◆ **BRIEF**
From the entries below, transcribe exactly the lines between the line holding "Method: PBE with" and the line holding "## 2. Full relaxation (PBE + D3(BJ))", inclusive; skip all other lines.

....................
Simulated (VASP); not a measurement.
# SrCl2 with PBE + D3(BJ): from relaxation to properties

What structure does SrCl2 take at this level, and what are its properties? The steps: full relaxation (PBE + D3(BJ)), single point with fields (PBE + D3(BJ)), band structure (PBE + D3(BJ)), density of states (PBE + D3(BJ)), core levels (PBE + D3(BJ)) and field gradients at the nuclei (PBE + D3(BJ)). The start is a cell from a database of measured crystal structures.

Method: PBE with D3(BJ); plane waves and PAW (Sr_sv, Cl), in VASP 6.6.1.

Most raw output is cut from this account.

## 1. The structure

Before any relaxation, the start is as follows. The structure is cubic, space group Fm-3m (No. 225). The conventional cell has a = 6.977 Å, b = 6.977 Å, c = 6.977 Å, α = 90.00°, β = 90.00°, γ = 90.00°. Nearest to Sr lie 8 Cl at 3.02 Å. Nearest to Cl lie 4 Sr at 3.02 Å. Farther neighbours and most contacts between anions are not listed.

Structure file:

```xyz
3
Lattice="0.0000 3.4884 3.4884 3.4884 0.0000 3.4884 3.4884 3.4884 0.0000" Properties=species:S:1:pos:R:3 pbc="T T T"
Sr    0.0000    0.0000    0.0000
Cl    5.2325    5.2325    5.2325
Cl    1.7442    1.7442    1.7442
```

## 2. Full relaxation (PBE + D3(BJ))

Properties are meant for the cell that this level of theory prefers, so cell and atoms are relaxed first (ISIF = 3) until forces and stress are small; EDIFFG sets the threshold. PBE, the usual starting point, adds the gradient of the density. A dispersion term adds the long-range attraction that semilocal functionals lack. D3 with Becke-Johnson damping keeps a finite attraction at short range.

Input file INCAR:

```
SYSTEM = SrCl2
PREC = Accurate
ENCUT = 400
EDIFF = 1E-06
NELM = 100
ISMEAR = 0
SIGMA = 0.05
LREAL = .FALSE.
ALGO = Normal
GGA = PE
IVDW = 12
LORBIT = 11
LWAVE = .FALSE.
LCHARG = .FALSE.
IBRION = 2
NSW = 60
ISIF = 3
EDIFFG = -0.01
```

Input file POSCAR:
....................

◆ **TASK RESULT**
Method: PBE with D3(BJ); plane waves and PAW (Sr_sv, Cl), in VASP 6.6.1.

Most raw output is cut from this account.

## 1. The structure

Before any relaxation, the start is as follows. The structure is cubic, space group Fm-3m (No. 225). The conventional cell has a = 6.977 Å, b = 6.977 Å, c = 6.977 Å, α = 90.00°, β = 90.00°, γ = 90.00°. Nearest to Sr lie 8 Cl at 3.02 Å. Nearest to Cl lie 4 Sr at 3.02 Å. Farther neighbours and most contacts between anions are not listed.

Structure file:

```xyz
3
Lattice="0.0000 3.4884 3.4884 3.4884 0.0000 3.4884 3.4884 3.4884 0.0000" Properties=species:S:1:pos:R:3 pbc="T T T"
Sr    0.0000    0.0000    0.0000
Cl    5.2325    5.2325    5.2325
Cl    1.7442    1.7442    1.7442
```

## 2. Full relaxation (PBE + D3(BJ))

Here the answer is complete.